> **Data supplied**:

========

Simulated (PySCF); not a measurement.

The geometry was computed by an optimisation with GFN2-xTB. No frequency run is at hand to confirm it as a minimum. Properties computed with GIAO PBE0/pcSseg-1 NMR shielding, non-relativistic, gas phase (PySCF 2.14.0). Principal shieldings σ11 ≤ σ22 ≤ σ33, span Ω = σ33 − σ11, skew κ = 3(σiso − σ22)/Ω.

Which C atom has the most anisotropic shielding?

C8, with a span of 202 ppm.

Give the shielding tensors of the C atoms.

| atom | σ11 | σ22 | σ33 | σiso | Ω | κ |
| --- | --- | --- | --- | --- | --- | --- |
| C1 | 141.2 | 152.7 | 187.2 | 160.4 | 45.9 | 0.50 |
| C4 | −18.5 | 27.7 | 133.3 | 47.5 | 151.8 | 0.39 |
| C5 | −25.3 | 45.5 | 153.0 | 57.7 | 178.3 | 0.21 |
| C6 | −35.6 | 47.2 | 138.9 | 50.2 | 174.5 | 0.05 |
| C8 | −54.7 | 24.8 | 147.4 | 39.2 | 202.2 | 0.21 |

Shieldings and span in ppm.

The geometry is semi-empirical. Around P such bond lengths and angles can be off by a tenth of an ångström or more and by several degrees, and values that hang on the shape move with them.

========

> **Work instruction**: Copy out the lines above exactly, beginning at the one that contains "Give the shielding tensors of the C atoms." and ending at the one that contains "Shieldings and span in ppm.".

> **Reply**:
Give the shielding tensors of the C atoms.

| atom | σ11 | σ22 | σ33 | σiso | Ω | κ |
| --- | --- | --- | --- | --- | --- | --- |
| C1 | 141.2 | 152.7 | 187.2 | 160.4 | 45.9 | 0.50 |
| C4 | −18.5 | 27.7 | 133.3 | 47.5 | 151.8 | 0.39 |
| C5 | −25.3 | 45.5 | 153.0 | 57.7 | 178.3 | 0.21 |
| C6 | −35.6 | 47.2 | 138.9 | 50.2 | 174.5 | 0.05 |
| C8 | −54.7 | 24.8 | 147.4 | 39.2 | 202.2 | 0.21 |

Shieldings and span in ppm.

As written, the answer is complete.